Recorded data —
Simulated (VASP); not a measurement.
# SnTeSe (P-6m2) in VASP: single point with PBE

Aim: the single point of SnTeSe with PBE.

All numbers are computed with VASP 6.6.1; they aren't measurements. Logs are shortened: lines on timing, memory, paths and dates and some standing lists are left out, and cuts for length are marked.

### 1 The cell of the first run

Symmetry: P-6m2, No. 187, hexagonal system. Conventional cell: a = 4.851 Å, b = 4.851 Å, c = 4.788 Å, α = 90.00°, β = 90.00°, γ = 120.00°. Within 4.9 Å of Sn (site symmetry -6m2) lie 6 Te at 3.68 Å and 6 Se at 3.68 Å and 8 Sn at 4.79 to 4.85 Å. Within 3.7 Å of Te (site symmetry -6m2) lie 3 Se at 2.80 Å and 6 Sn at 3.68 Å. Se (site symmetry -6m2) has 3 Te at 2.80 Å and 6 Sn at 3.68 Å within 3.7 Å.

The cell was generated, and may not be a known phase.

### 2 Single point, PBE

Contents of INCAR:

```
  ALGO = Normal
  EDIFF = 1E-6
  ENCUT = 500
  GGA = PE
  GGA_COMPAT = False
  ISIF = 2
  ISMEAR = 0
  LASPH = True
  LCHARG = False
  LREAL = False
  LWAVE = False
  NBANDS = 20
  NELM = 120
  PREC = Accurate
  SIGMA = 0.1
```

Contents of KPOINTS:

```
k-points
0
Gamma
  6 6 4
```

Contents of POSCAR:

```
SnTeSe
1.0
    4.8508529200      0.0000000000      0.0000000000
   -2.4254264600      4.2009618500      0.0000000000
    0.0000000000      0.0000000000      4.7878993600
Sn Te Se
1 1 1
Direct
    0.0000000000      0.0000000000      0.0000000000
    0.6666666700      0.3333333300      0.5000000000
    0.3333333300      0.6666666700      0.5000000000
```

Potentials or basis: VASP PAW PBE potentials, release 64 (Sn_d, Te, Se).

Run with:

Required action — Reproduce verbatim the lines above, from the line with "All numbers are" through the line with "Potentials or basis: VASP".

Your solution —
All numbers are computed with VASP 6.6.1; they aren't measurements. Logs are shortened: lines on timing, memory, paths and dates and some standing lists are left out, and cuts for length are marked.

### 1 The cell of the first run

Symmetry: P-6m2, No. 187, hexagonal system. Conventional cell: a = 4.851 Å, b = 4.851 Å, c = 4.788 Å, α = 90.00°, β = 90.00°, γ = 120.00°. Within 4.9 Å of Sn (site symmetry -6m2) lie 6 Te at 3.68 Å and 6 Se at 3.68 Å and 8 Sn at 4.79 to 4.85 Å. Within 3.7 Å of Te (site symmetry -6m2) lie 3 Se at 2.80 Å and 6 Sn at 3.68 Å. Se (site symmetry -6m2) has 3 Te at 2.80 Å and 6 Sn at 3.68 Å within 3.7 Å.

The cell was generated, and may not be a known phase.

### 2 Single point, PBE

Contents of INCAR:

```
  ALGO = Normal
  EDIFF = 1E-6
  ENCUT = 500
  GGA = PE
  GGA_COMPAT = False
  ISIF = 2
  ISMEAR = 0
  LASPH = True
  LCHARG = False
  LREAL = False
  LWAVE = False
  NBANDS = 20
  NELM = 120
  PREC = Accurate
  SIGMA = 0.1
```

Contents of KPOINTS:

```
k-points
0
Gamma
  6 6 4
```

Contents of POSCAR:

```
SnTeSe
1.0
    4.8508529200      0.0000000000      0.0000000000
   -2.4254264600      4.2009618500      0.0000000000
    0.0000000000      0.0000000000      4.7878993600
Sn Te Se
1 1 1
Direct
    0.0000000000      0.0000000000      0.0000000000
    0.6666666700      0.3333333300      0.5000000000
    0.3333333300      0.6666666700      0.5000000000
```

Potentials or basis: VASP PAW PBE potentials, release 64 (Sn_d, Te, Se).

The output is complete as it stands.